_Brief:_
The exercise calls for a faithful copy of all the data.

== Segment start ==

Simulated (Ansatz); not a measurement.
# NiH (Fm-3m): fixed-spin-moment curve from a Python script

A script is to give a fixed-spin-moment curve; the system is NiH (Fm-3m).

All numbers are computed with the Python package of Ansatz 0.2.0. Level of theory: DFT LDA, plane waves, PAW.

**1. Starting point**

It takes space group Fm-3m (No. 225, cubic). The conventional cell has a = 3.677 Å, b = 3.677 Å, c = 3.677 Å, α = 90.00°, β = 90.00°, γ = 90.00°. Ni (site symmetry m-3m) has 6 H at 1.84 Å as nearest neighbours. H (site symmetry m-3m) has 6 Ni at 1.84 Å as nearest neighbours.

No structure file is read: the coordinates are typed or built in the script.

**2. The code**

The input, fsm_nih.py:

== Segment end ==

_Written answer:_
Simulated (Ansatz); not a measurement.
# NiH (Fm-3m): fixed-spin-moment curve from a Python script

A script is to give a fixed-spin-moment curve; the system is NiH (Fm-3m).

All numbers are computed with the Python package of Ansatz 0.2.0. Level of theory: DFT LDA, plane waves, PAW.

**1. Starting point**

It takes space group Fm-3m (No. 225, cubic). The conventional cell has a = 3.677 Å, b = 3.677 Å, c = 3.677 Å, α = 90.00°, β = 90.00°, γ = 90.00°. Ni (site symmetry m-3m) has 6 H at 1.84 Å as nearest neighbours. H (site symmetry m-3m) has 6 Ni at 1.84 Å as nearest neighbours.

No structure file is read: the coordinates are typed or built in the script.

**2. The code**

The input, fsm_nih.py:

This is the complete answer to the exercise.